All of the data needs to come back exactly as written.

====

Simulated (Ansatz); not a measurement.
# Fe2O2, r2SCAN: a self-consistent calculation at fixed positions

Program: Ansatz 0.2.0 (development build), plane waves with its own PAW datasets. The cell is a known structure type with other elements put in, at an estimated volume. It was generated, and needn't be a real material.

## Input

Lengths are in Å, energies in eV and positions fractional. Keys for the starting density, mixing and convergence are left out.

====

> _Exercise response_:
Simulated (Ansatz); not a measurement.
# Fe2O2, r2SCAN: a self-consistent calculation at fixed positions

Program: Ansatz 0.2.0 (development build), plane waves with its own PAW datasets. The cell is a known structure type with other elements put in, at an estimated volume. It was generated, and needn't be a real material.

## Input

Lengths are in Å, energies in eV and positions fractional. Keys for the starting density, mixing and convergence are left out.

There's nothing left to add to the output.